** Work request **
Could you reproduce all of the following entries exactly?

============

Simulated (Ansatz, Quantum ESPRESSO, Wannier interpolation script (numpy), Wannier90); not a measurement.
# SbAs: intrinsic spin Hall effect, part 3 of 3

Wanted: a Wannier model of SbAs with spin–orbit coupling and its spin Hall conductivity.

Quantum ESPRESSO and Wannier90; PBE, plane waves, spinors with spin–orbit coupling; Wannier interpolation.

============

** Written solution **
Simulated (Ansatz, Quantum ESPRESSO, Wannier interpolation script (numpy), Wannier90); not a measurement.
# SbAs: intrinsic spin Hall effect, part 3 of 3

Wanted: a Wannier model of SbAs with spin–orbit coupling and its spin Hall conductivity.

Quantum ESPRESSO and Wannier90; PBE, plane waves, spinors with spin–orbit coupling; Wannier interpolation.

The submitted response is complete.